Start of Block
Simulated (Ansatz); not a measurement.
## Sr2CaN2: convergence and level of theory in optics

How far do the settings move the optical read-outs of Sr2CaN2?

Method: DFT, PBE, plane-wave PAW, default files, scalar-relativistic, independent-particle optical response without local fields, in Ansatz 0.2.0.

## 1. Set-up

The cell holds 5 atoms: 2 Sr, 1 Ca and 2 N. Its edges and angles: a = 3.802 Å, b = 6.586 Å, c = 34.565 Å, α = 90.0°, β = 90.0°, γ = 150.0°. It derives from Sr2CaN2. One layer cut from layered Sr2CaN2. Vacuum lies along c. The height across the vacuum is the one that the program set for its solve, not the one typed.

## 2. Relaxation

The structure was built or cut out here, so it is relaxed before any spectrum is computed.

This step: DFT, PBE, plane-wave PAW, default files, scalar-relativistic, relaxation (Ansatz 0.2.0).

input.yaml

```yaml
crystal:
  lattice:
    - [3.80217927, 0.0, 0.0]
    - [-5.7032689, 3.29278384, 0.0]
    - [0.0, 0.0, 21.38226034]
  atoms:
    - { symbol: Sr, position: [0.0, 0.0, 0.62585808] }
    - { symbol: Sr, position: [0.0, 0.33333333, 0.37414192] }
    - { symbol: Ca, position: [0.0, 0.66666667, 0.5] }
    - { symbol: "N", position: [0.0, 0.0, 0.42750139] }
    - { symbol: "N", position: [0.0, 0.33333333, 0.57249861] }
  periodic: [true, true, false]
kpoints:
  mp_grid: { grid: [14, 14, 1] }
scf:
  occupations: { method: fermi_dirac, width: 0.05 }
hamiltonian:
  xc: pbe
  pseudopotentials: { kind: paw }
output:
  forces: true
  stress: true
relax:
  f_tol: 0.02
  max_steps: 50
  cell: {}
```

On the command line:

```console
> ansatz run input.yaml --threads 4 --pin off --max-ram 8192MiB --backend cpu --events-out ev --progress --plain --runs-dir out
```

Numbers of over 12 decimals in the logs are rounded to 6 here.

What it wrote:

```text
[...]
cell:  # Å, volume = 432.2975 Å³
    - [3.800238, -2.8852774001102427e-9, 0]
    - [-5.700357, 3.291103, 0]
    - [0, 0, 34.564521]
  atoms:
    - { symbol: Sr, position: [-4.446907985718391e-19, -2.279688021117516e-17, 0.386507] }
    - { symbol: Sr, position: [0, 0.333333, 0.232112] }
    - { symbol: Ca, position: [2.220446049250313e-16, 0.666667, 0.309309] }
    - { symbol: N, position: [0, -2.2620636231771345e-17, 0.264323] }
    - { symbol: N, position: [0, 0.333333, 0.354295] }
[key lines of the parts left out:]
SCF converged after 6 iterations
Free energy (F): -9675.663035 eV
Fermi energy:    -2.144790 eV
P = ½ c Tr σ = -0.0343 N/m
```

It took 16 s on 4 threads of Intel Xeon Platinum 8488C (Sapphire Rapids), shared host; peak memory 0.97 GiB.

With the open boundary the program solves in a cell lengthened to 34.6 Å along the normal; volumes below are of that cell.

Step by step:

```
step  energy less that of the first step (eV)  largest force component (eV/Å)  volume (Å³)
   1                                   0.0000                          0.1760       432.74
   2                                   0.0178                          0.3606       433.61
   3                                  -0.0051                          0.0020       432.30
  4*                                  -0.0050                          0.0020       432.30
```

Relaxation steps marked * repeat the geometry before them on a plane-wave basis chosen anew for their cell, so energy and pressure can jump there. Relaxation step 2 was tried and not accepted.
End of Block

ACTION ITEM ▸
Give again, unchanged, the lines running from the top of the material above through the line that has "## 1. Set-up", and nothing more.

WRITTEN ANSWER ▸
Simulated (Ansatz); not a measurement.
## Sr2CaN2: convergence and level of theory in optics

How far do the settings move the optical read-outs of Sr2CaN2?

Method: DFT, PBE, plane-wave PAW, default files, scalar-relativistic, independent-particle optical response without local fields, in Ansatz 0.2.0.

## 1. Set-up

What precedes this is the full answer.